START Dataset records
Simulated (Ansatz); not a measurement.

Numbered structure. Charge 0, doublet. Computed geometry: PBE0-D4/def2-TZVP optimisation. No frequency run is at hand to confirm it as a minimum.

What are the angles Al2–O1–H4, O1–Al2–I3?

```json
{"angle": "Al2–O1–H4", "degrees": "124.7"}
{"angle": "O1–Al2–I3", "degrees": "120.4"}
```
END Dataset records

Reproduce each line above exactly.

Simulated (Ansatz); not a measurement.

Numbered structure. Charge 0, doublet. Computed geometry: PBE0-D4/def2-TZVP optimisation. No frequency run is at hand to confirm it as a minimum.

What are the angles Al2–O1–H4, O1–Al2–I3?

```json
{"angle": "Al2–O1–H4", "degrees": "124.7"}
{"angle": "O1–Al2–I3", "degrees": "120.4"}
```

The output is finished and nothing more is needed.